Raw data:
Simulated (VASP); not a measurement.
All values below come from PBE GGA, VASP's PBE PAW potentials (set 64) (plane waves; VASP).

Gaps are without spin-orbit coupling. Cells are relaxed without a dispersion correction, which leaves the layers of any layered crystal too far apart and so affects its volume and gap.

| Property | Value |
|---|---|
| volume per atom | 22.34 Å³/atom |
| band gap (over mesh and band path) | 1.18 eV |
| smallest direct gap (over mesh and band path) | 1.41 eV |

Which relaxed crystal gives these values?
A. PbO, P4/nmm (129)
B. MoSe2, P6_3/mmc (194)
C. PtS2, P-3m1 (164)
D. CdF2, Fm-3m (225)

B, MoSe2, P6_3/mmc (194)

Task item: Repeat the records above line by line, from the first line through the line that contains "D. CdF2, Fm-3m (225)".

Exercise answer:
Simulated (VASP); not a measurement.
All values below come from PBE GGA, VASP's PBE PAW potentials (set 64) (plane waves; VASP).

Gaps are without spin-orbit coupling. Cells are relaxed without a dispersion correction, which leaves the layers of any layered crystal too far apart and so affects its volume and gap.

| Property | Value |
|---|---|
| volume per atom | 22.34 Å³/atom |
| band gap (over mesh and band path) | 1.18 eV |
| smallest direct gap (over mesh and band path) | 1.41 eV |

Which relaxed crystal gives these values?
A. PbO, P4/nmm (129)
B. MoSe2, P6_3/mmc (194)
C. PtS2, P-3m1 (164)
D. CdF2, Fm-3m (225)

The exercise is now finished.